» Data shown:
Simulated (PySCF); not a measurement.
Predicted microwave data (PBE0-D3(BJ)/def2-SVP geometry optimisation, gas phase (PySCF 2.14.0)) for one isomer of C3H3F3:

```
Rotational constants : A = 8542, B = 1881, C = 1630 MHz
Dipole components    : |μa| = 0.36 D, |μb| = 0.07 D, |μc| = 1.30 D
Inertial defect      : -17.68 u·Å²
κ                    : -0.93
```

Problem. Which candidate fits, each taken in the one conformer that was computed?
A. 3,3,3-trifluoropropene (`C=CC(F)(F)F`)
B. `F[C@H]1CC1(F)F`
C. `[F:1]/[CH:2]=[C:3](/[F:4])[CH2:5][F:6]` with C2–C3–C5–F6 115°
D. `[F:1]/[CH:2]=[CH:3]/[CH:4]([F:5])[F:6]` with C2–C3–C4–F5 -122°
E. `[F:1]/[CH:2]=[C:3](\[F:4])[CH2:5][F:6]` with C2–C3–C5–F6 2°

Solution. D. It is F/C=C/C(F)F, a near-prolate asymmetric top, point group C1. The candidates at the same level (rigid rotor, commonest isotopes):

» Work task: Restate all of the entries above precisely.

» Your response:
Simulated (PySCF); not a measurement.
Predicted microwave data (PBE0-D3(BJ)/def2-SVP geometry optimisation, gas phase (PySCF 2.14.0)) for one isomer of C3H3F3:

```
Rotational constants : A = 8542, B = 1881, C = 1630 MHz
Dipole components    : |μa| = 0.36 D, |μb| = 0.07 D, |μc| = 1.30 D
Inertial defect      : -17.68 u·Å²
κ                    : -0.93
```

Problem. Which candidate fits, each taken in the one conformer that was computed?
A. 3,3,3-trifluoropropene (`C=CC(F)(F)F`)
B. `F[C@H]1CC1(F)F`
C. `[F:1]/[CH:2]=[C:3](/[F:4])[CH2:5][F:6]` with C2–C3–C5–F6 115°
D. `[F:1]/[CH:2]=[CH:3]/[CH:4]([F:5])[F:6]` with C2–C3–C4–F5 -122°
E. `[F:1]/[CH:2]=[C:3](\[F:4])[CH2:5][F:6]` with C2–C3–C5–F6 2°

Solution. D. It is F/C=C/C(F)F, a near-prolate asymmetric top, point group C1. The candidates at the same level (rigid rotor, commonest isotopes):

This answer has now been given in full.